WORK ITEM – All of the data below should be written out again exactly.

-*-*-
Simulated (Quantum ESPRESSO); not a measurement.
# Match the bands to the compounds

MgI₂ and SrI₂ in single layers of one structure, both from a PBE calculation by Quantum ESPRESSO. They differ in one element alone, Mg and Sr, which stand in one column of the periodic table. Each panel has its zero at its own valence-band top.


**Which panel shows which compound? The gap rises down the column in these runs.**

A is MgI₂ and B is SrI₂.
-*-*-

ANSWER BOX –
Simulated (Quantum ESPRESSO); not a measurement.
# Match the bands to the compounds

MgI₂ and SrI₂ in single layers of one structure, both from a PBE calculation by Quantum ESPRESSO. They differ in one element alone, Mg and Sr, which stand in one column of the periodic table. Each panel has its zero at its own valence-band top.


**Which panel shows which compound? The gap rises down the column in these runs.**

A is MgI₂ and B is SrI₂.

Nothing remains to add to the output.